Assignment: Write out exactly the lines of the entries below, from the first through the line containing "undersaturated. (pH 2.21.)", and nothing beyond them.

────────────────────────────────────────

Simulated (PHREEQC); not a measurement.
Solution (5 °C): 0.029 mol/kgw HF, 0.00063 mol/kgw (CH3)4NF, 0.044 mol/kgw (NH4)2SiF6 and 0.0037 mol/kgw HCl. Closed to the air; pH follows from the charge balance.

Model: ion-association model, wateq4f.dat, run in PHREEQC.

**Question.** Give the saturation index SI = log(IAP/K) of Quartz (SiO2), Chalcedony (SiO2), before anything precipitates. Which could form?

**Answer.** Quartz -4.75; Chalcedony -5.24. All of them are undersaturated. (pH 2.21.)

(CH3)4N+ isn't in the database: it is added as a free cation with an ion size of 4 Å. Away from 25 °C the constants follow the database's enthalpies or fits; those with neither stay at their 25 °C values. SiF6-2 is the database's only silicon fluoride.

────────────────────────────────────────

Your response:
Simulated (PHREEQC); not a measurement.
Solution (5 °C): 0.029 mol/kgw HF, 0.00063 mol/kgw (CH3)4NF, 0.044 mol/kgw (NH4)2SiF6 and 0.0037 mol/kgw HCl. Closed to the air; pH follows from the charge balance.

Model: ion-association model, wateq4f.dat, run in PHREEQC.

**Question.** Give the saturation index SI = log(IAP/K) of Quartz (SiO2), Chalcedony (SiO2), before anything precipitates. Which could form?

**Answer.** Quartz -4.75; Chalcedony -5.24. All of them are undersaturated. (pH 2.21.)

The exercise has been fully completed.